Work instruction » Reproduce the complete listing without any deviation.

Extracted material »
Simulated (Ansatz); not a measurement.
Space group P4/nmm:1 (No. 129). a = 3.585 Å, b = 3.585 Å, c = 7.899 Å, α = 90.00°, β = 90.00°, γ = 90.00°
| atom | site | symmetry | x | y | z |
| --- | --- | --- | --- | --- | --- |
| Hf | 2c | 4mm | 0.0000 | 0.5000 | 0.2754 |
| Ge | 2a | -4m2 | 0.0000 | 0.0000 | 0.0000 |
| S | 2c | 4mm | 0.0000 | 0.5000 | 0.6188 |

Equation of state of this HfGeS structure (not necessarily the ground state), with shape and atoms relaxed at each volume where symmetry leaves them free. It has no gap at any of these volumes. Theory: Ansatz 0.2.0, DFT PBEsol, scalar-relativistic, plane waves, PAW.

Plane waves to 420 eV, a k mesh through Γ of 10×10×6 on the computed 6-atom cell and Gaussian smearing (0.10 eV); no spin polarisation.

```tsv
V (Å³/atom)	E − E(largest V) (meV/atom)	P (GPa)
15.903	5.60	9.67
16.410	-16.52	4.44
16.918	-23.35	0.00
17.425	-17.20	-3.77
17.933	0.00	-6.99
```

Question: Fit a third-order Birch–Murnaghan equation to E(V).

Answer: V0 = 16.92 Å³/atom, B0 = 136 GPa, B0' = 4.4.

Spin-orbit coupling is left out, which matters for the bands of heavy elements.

Exercise solution »
Simulated (Ansatz); not a measurement.
Space group P4/nmm:1 (No. 129). a = 3.585 Å, b = 3.585 Å, c = 7.899 Å, α = 90.00°, β = 90.00°, γ = 90.00°
| atom | site | symmetry | x | y | z |
| --- | --- | --- | --- | --- | --- |
| Hf | 2c | 4mm | 0.0000 | 0.5000 | 0.2754 |
| Ge | 2a | -4m2 | 0.0000 | 0.0000 | 0.0000 |
| S | 2c | 4mm | 0.0000 | 0.5000 | 0.6188 |

Equation of state of this HfGeS structure (not necessarily the ground state), with shape and atoms relaxed at each volume where symmetry leaves them free. It has no gap at any of these volumes. Theory: Ansatz 0.2.0, DFT PBEsol, scalar-relativistic, plane waves, PAW.

Plane waves to 420 eV, a k mesh through Γ of 10×10×6 on the computed 6-atom cell and Gaussian smearing (0.10 eV); no spin polarisation.

```tsv
V (Å³/atom)	E − E(largest V) (meV/atom)	P (GPa)
15.903	5.60	9.67
16.410	-16.52	4.44
16.918	-23.35	0.00
17.425	-17.20	-3.77
17.933	0.00	-6.99
```

Question: Fit a third-order Birch–Murnaghan equation to E(V).

Answer: V0 = 16.92 Å³/atom, B0 = 136 GPa, B0' = 4.4.

Spin-orbit coupling is left out, which matters for the bands of heavy elements.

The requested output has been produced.